» **Assignment**
Take the data from its first line. Print each line exactly until the line containing "Caveats: the PAW" has been printed too.

-- Supplied material follows --

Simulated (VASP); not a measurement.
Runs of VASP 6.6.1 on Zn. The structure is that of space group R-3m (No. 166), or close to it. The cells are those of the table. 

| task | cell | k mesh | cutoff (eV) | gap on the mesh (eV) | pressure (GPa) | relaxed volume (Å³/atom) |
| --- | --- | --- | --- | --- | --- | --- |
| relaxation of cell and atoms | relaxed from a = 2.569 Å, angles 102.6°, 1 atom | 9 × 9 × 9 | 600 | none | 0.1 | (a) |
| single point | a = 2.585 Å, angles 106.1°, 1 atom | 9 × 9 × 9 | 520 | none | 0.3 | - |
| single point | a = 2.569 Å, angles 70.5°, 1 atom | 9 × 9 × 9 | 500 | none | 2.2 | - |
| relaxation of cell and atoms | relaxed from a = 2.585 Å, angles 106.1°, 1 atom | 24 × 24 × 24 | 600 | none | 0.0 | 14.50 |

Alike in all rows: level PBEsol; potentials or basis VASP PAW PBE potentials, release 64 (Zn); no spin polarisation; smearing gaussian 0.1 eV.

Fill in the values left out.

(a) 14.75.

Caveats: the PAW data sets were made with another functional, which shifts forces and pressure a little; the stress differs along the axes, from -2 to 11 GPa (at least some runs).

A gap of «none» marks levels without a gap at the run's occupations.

-- Supplied material concluded --

» **Task response**
Simulated (VASP); not a measurement.
Runs of VASP 6.6.1 on Zn. The structure is that of space group R-3m (No. 166), or close to it. The cells are those of the table. 

| task | cell | k mesh | cutoff (eV) | gap on the mesh (eV) | pressure (GPa) | relaxed volume (Å³/atom) |
| --- | --- | --- | --- | --- | --- | --- |
| relaxation of cell and atoms | relaxed from a = 2.569 Å, angles 102.6°, 1 atom | 9 × 9 × 9 | 600 | none | 0.1 | (a) |
| single point | a = 2.585 Å, angles 106.1°, 1 atom | 9 × 9 × 9 | 520 | none | 0.3 | - |
| single point | a = 2.569 Å, angles 70.5°, 1 atom | 9 × 9 × 9 | 500 | none | 2.2 | - |
| relaxation of cell and atoms | relaxed from a = 2.585 Å, angles 106.1°, 1 atom | 24 × 24 × 24 | 600 | none | 0.0 | 14.50 |

Alike in all rows: level PBEsol; potentials or basis VASP PAW PBE potentials, release 64 (Zn); no spin polarisation; smearing gaussian 0.1 eV.

Fill in the values left out.

(a) 14.75.

Caveats: the PAW data sets were made with another functional, which shifts forces and pressure a little; the stress differs along the axes, from -2 to 11 GPa (at least some runs).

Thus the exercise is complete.